> [EXERCISE] Even if the data beneath seems repetitive, write it all out again exactly.

(RAW DATA)

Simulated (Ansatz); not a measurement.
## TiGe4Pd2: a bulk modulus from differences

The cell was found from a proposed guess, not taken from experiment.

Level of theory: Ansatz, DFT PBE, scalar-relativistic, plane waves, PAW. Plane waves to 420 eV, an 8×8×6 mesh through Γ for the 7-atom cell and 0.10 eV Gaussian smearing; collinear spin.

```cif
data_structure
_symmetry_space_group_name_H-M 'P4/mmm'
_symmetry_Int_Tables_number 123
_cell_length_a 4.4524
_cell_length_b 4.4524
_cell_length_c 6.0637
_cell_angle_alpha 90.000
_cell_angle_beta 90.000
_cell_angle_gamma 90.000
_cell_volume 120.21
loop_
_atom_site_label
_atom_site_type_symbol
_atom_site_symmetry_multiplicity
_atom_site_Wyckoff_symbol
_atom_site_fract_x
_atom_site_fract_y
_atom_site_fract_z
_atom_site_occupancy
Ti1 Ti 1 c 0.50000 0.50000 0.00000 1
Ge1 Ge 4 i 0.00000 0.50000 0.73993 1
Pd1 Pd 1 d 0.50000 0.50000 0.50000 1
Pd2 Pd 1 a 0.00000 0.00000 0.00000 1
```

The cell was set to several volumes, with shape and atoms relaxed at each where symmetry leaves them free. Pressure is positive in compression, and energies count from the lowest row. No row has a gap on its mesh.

(End RAW DATA)

> [TASK RESULT]
Simulated (Ansatz); not a measurement.
## TiGe4Pd2: a bulk modulus from differences

The cell was found from a proposed guess, not taken from experiment.

Level of theory: Ansatz, DFT PBE, scalar-relativistic, plane waves, PAW. Plane waves to 420 eV, an 8×8×6 mesh through Γ for the 7-atom cell and 0.10 eV Gaussian smearing; collinear spin.

```cif
data_structure
_symmetry_space_group_name_H-M 'P4/mmm'
_symmetry_Int_Tables_number 123
_cell_length_a 4.4524
_cell_length_b 4.4524
_cell_length_c 6.0637
_cell_angle_alpha 90.000
_cell_angle_beta 90.000
_cell_angle_gamma 90.000
_cell_volume 120.21
loop_
_atom_site_label
_atom_site_type_symbol
_atom_site_symmetry_multiplicity
_atom_site_Wyckoff_symbol
_atom_site_fract_x
_atom_site_fract_y
_atom_site_fract_z
_atom_site_occupancy
Ti1 Ti 1 c 0.50000 0.50000 0.00000 1
Ge1 Ge 4 i 0.00000 0.50000 0.73993 1
Pd1 Pd 1 d 0.50000 0.50000 0.50000 1
Pd2 Pd 1 a 0.00000 0.00000 0.00000 1
```

The cell was set to several volumes, with shape and atoms relaxed at each where symmetry leaves them free. Pressure is positive in compression, and energies count from the lowest row. No row has a gap on its mesh.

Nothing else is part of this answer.